--- Stored data Enclosed Below ---

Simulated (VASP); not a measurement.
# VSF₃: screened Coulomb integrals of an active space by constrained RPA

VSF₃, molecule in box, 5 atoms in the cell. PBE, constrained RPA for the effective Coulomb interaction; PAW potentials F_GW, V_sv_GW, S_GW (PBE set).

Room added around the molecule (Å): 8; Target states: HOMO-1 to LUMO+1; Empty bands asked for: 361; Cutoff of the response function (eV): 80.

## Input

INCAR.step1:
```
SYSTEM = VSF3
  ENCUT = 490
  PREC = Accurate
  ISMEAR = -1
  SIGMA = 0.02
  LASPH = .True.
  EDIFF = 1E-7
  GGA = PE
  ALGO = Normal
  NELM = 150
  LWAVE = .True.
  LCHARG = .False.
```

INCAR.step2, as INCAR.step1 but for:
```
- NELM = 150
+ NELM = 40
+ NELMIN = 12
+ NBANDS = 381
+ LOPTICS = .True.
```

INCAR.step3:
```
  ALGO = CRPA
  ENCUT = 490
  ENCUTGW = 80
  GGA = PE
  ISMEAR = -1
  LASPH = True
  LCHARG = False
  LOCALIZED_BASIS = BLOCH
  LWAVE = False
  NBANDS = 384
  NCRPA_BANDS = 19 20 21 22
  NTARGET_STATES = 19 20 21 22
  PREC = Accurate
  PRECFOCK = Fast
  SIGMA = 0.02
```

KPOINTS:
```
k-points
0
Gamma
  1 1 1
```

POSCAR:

--- End of Enclosed Stored data ---

• **Action item**: All of the material must be reproduced exactly.

• **Task solution**:
Simulated (VASP); not a measurement.
# VSF₃: screened Coulomb integrals of an active space by constrained RPA

VSF₃, molecule in box, 5 atoms in the cell. PBE, constrained RPA for the effective Coulomb interaction; PAW potentials F_GW, V_sv_GW, S_GW (PBE set).

Room added around the molecule (Å): 8; Target states: HOMO-1 to LUMO+1; Empty bands asked for: 361; Cutoff of the response function (eV): 80.

## Input

INCAR.step1:
```
SYSTEM = VSF3
  ENCUT = 490
  PREC = Accurate
  ISMEAR = -1
  SIGMA = 0.02
  LASPH = .True.
  EDIFF = 1E-7
  GGA = PE
  ALGO = Normal
  NELM = 150
  LWAVE = .True.
  LCHARG = .False.
```

INCAR.step2, as INCAR.step1 but for:
```
- NELM = 150
+ NELM = 40
+ NELMIN = 12
+ NBANDS = 381
+ LOPTICS = .True.
```

INCAR.step3:
```
  ALGO = CRPA
  ENCUT = 490
  ENCUTGW = 80
  GGA = PE
  ISMEAR = -1
  LASPH = True
  LCHARG = False
  LOCALIZED_BASIS = BLOCH
  LWAVE = False
  NBANDS = 384
  NCRPA_BANDS = 19 20 21 22
  NTARGET_STATES = 19 20 21 22
  PREC = Accurate
  PRECFOCK = Fast
  SIGMA = 0.02
```

KPOINTS:
```
k-points
0
Gamma
  1 1 1
```

POSCAR:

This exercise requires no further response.